━━━━

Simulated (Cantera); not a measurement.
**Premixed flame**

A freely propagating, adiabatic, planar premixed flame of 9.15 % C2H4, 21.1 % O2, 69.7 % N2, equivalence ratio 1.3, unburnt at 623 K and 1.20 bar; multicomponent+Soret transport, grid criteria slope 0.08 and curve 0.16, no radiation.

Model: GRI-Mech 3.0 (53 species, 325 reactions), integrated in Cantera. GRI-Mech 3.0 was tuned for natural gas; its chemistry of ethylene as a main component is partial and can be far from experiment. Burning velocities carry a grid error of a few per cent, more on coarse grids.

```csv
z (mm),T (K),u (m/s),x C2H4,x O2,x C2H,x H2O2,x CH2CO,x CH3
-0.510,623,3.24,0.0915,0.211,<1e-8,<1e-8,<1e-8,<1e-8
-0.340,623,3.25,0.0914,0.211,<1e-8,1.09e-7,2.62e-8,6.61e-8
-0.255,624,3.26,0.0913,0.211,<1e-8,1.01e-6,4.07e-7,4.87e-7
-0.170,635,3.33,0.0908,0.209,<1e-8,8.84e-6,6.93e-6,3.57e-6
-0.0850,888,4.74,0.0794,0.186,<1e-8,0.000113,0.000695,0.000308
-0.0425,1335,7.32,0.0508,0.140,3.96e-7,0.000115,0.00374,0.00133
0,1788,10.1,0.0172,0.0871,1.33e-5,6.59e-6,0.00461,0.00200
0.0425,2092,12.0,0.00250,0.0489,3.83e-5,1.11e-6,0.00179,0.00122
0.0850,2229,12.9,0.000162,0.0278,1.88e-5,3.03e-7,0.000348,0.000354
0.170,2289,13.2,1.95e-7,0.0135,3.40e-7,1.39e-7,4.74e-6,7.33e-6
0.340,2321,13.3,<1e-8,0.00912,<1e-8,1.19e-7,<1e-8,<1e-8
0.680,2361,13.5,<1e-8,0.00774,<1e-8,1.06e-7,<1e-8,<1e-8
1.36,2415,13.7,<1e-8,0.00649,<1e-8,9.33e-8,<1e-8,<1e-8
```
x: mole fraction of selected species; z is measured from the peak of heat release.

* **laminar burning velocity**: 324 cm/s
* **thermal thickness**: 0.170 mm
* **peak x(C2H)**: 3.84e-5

━━━━

WORK ITEM - Could you repeat exactly the lines above from the line with "velocity**: 324 cm/s" up to and including the line with "thickness**: 0.170 mm", and only those?

TASK RESULT -
* **laminar burning velocity**: 324 cm/s
* **thermal thickness**: 0.170 mm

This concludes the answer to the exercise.